◆ BRIEF ◆
Output everything in the listing exactly, with no line missing.

◆ INFORMATION SUPPLIED ◆
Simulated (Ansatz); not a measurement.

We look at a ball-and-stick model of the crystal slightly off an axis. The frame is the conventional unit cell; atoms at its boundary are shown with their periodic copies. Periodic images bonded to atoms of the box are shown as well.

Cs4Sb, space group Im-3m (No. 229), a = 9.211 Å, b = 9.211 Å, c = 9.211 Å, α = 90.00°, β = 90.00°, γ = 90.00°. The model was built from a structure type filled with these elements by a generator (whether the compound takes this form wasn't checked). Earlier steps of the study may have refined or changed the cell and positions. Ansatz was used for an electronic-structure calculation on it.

◆ REPLY ◆
Simulated (Ansatz); not a measurement.

We look at a ball-and-stick model of the crystal slightly off an axis. The frame is the conventional unit cell; atoms at its boundary are shown with their periodic copies. Periodic images bonded to atoms of the box are shown as well.

Cs4Sb, space group Im-3m (No. 229), a = 9.211 Å, b = 9.211 Å, c = 9.211 Å, α = 90.00°, β = 90.00°, γ = 90.00°. The model was built from a structure type filled with these elements by a generator (whether the compound takes this form wasn't checked). Earlier steps of the study may have refined or changed the cell and positions. Ansatz was used for an electronic-structure calculation on it.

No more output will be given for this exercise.